* Required action:
The expected result is the material below, reproduced exactly from its first line through the line containing "### Step 1. The starting structure".

* Excerpted records:
○ ○ ○ ○ ○ ○ ○
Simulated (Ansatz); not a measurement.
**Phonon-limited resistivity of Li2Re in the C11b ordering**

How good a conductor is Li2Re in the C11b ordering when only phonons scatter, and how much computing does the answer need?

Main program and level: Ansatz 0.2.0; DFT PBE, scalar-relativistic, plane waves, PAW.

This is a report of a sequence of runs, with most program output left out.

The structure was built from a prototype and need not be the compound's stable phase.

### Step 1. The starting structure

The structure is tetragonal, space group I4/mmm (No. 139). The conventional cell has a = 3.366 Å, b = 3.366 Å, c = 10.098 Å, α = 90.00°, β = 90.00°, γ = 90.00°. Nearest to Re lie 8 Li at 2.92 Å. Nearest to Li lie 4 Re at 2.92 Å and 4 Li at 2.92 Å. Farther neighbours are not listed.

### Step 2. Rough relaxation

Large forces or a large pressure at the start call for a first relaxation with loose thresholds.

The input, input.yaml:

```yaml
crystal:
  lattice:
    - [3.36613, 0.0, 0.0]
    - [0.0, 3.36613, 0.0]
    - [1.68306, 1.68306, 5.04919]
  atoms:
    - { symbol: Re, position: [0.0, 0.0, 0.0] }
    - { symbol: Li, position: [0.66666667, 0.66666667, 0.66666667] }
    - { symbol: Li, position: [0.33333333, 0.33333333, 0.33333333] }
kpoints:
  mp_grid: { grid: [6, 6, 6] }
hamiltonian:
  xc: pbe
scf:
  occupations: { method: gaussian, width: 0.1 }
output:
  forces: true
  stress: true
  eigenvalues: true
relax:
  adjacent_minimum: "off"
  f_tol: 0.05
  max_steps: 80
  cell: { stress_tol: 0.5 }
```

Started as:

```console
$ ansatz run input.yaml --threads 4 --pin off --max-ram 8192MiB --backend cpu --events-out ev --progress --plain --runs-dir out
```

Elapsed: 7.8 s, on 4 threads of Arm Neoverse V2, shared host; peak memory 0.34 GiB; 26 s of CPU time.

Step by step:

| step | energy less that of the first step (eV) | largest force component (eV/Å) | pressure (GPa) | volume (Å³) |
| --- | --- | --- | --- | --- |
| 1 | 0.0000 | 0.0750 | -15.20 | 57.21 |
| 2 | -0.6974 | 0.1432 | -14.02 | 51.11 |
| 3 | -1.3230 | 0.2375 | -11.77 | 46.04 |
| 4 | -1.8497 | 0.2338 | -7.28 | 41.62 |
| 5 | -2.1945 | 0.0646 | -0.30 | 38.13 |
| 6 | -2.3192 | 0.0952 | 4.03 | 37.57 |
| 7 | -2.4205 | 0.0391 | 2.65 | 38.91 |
○ ○ ○ ○ ○ ○ ○

* Result:
Simulated (Ansatz); not a measurement.
**Phonon-limited resistivity of Li2Re in the C11b ordering**

How good a conductor is Li2Re in the C11b ordering when only phonons scatter, and how much computing does the answer need?

Main program and level: Ansatz 0.2.0; DFT PBE, scalar-relativistic, plane waves, PAW.

This is a report of a sequence of runs, with most program output left out.

The structure was built from a prototype and need not be the compound's stable phase.

### Step 1. The starting structure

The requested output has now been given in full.